The line containing "The driver reads" marks the end: quote every line from the start of the records below through it, word for word.

── Given data ──

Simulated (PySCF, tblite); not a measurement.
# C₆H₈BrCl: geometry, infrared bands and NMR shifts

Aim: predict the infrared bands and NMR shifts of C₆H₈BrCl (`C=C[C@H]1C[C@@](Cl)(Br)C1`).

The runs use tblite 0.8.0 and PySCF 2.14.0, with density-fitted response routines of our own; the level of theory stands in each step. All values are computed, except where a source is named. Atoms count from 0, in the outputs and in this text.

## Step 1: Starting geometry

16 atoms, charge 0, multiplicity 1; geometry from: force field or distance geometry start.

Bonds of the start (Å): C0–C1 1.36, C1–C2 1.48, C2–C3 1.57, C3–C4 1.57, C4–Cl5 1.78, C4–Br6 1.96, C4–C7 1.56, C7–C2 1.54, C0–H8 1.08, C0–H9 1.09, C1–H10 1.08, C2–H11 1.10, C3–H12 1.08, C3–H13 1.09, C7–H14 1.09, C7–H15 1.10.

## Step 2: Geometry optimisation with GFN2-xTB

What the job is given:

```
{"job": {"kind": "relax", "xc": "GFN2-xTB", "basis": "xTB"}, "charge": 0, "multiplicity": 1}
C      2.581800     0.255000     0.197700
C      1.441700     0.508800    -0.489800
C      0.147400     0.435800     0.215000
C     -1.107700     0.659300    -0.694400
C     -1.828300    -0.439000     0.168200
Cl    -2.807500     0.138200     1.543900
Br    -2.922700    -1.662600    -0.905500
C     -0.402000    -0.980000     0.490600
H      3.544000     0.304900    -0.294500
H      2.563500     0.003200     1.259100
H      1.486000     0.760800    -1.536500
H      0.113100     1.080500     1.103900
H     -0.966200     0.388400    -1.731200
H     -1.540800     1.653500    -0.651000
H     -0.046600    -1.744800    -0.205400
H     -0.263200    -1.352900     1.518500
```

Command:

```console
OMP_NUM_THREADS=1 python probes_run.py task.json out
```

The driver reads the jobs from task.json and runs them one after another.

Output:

───

__Written response__.
Simulated (PySCF, tblite); not a measurement.
# C₆H₈BrCl: geometry, infrared bands and NMR shifts

Aim: predict the infrared bands and NMR shifts of C₆H₈BrCl (`C=C[C@H]1C[C@@](Cl)(Br)C1`).

The runs use tblite 0.8.0 and PySCF 2.14.0, with density-fitted response routines of our own; the level of theory stands in each step. All values are computed, except where a source is named. Atoms count from 0, in the outputs and in this text.

## Step 1: Starting geometry

16 atoms, charge 0, multiplicity 1; geometry from: force field or distance geometry start.

Bonds of the start (Å): C0–C1 1.36, C1–C2 1.48, C2–C3 1.57, C3–C4 1.57, C4–Cl5 1.78, C4–Br6 1.96, C4–C7 1.56, C7–C2 1.54, C0–H8 1.08, C0–H9 1.09, C1–H10 1.08, C2–H11 1.10, C3–H12 1.08, C3–H13 1.09, C7–H14 1.09, C7–H15 1.10.

## Step 2: Geometry optimisation with GFN2-xTB

What the job is given:

```
{"job": {"kind": "relax", "xc": "GFN2-xTB", "basis": "xTB"}, "charge": 0, "multiplicity": 1}
C      2.581800     0.255000     0.197700
C      1.441700     0.508800    -0.489800
C      0.147400     0.435800     0.215000
C     -1.107700     0.659300    -0.694400
C     -1.828300    -0.439000     0.168200
Cl    -2.807500     0.138200     1.543900
Br    -2.922700    -1.662600    -0.905500
C     -0.402000    -0.980000     0.490600
H      3.544000     0.304900    -0.294500
H      2.563500     0.003200     1.259100
H      1.486000     0.760800    -1.536500
H      0.113100     1.080500     1.103900
H     -0.966200     0.388400    -1.731200
H     -1.540800     1.653500    -0.651000
H     -0.046600    -1.744800    -0.205400
H     -0.263200    -1.352900     1.518500
```

Command:

```console
OMP_NUM_THREADS=1 python probes_run.py task.json out
```

The driver reads the jobs from task.json and runs them one after another.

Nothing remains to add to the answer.